_____

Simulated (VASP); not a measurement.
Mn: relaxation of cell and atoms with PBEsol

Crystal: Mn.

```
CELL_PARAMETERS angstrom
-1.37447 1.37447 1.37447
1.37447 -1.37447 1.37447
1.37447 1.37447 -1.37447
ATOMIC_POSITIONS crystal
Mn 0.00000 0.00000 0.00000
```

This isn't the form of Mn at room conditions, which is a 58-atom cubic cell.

_____

Repeat every line of the data, exactly and in full.

Simulated (VASP); not a measurement.
Mn: relaxation of cell and atoms with PBEsol

Crystal: Mn.

```
CELL_PARAMETERS angstrom
-1.37447 1.37447 1.37447
1.37447 -1.37447 1.37447
1.37447 1.37447 -1.37447
ATOMIC_POSITIONS crystal
Mn 0.00000 0.00000 0.00000
```

This isn't the form of Mn at room conditions, which is a 58-atom cubic cell.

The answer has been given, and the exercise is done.